— MATERIAL PROVIDED —
|---|

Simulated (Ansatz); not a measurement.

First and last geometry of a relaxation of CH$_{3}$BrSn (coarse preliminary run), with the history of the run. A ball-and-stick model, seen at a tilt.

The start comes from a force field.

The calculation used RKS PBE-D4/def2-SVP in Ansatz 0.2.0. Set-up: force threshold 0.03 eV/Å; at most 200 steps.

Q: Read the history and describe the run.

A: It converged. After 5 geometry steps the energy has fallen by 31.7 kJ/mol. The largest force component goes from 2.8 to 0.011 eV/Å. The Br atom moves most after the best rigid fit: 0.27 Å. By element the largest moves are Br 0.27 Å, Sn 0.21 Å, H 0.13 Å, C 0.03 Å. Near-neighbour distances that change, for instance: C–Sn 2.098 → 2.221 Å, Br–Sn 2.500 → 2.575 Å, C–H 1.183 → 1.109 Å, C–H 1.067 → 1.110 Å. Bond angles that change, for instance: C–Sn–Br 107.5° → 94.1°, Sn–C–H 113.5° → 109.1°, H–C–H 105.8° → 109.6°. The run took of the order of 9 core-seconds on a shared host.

|---|

Print, exactly as written, the first line of the records above and each line after it until the line with "Q: Read the history and describe the run.", which is printed too.

— SOLUTION —
Simulated (Ansatz); not a measurement.

First and last geometry of a relaxation of CH$_{3}$BrSn (coarse preliminary run), with the history of the run. A ball-and-stick model, seen at a tilt.

The start comes from a force field.

The calculation used RKS PBE-D4/def2-SVP in Ansatz 0.2.0. Set-up: force threshold 0.03 eV/Å; at most 200 steps.

Q: Read the history and describe the run.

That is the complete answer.